Data for analysis:
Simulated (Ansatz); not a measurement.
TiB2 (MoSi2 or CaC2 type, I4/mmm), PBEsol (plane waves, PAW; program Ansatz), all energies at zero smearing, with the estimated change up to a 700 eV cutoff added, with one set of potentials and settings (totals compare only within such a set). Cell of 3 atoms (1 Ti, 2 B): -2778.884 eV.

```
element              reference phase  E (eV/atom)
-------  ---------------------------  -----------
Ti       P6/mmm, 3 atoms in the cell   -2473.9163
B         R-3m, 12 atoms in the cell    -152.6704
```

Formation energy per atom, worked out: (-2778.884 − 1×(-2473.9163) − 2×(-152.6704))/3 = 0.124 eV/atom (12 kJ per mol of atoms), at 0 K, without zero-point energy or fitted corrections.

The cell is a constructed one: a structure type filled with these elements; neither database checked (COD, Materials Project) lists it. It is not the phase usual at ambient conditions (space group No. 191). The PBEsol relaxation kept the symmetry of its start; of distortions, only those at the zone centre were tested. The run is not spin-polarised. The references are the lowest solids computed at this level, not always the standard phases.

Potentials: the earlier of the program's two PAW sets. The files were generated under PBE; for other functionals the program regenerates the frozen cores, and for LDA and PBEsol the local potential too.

Work task: The full set of entries should appear again, unchanged, line by line.

Task solution:
Simulated (Ansatz); not a measurement.
TiB2 (MoSi2 or CaC2 type, I4/mmm), PBEsol (plane waves, PAW; program Ansatz), all energies at zero smearing, with the estimated change up to a 700 eV cutoff added, with one set of potentials and settings (totals compare only within such a set). Cell of 3 atoms (1 Ti, 2 B): -2778.884 eV.

```
element              reference phase  E (eV/atom)
-------  ---------------------------  -----------
Ti       P6/mmm, 3 atoms in the cell   -2473.9163
B         R-3m, 12 atoms in the cell    -152.6704
```

Formation energy per atom, worked out: (-2778.884 − 1×(-2473.9163) − 2×(-152.6704))/3 = 0.124 eV/atom (12 kJ per mol of atoms), at 0 K, without zero-point energy or fitted corrections.

The cell is a constructed one: a structure type filled with these elements; neither database checked (COD, Materials Project) lists it. It is not the phase usual at ambient conditions (space group No. 191). The PBEsol relaxation kept the symmetry of its start; of distortions, only those at the zone centre were tested. The run is not spin-polarised. The references are the lowest solids computed at this level, not always the standard phases.

Potentials: the earlier of the program's two PAW sets. The files were generated under PBE; for other functionals the program regenerates the frozen cores, and for LDA and PBEsol the local potential too.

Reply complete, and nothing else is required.